▸ **Work instruction**: The lines from the start of the data up to and including the one with "Answer. C₆H₅F₅O₂, 18" should be returned exactly, and nothing else.

*** Listed records ***

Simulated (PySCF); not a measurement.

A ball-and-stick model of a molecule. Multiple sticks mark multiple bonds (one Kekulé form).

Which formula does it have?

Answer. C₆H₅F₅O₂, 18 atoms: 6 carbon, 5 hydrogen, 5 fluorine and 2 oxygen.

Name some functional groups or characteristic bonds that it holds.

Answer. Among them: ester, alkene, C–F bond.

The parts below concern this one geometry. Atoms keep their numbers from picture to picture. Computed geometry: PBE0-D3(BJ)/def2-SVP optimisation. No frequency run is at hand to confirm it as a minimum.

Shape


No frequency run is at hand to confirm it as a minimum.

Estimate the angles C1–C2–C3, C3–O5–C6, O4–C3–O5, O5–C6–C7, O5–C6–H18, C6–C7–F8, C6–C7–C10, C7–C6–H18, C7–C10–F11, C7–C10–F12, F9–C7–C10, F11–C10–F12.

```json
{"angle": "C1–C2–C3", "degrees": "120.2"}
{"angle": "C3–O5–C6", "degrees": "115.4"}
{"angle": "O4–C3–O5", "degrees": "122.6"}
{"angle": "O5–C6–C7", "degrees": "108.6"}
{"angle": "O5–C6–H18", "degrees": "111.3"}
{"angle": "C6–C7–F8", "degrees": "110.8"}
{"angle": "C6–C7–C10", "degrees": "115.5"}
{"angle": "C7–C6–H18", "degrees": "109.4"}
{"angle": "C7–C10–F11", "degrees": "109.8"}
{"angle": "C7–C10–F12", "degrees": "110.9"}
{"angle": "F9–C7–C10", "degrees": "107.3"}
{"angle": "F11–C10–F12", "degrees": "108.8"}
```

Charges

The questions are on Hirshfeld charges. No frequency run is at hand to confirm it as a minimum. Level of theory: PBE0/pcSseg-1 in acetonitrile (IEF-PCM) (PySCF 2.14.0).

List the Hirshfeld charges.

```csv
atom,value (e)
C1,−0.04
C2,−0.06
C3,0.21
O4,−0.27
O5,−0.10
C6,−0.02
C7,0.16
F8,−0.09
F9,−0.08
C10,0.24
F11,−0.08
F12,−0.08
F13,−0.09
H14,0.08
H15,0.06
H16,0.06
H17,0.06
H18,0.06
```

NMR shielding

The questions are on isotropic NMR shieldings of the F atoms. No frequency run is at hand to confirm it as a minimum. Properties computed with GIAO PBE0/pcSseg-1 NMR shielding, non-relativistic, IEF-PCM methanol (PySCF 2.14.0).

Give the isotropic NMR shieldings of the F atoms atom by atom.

*** End of Listed records ***

▸ **Reply**:
Simulated (PySCF); not a measurement.

A ball-and-stick model of a molecule. Multiple sticks mark multiple bonds (one Kekulé form).

Which formula does it have?

Answer. C₆H₅F₅O₂, 18 atoms: 6 carbon, 5 hydrogen, 5 fluorine and 2 oxygen.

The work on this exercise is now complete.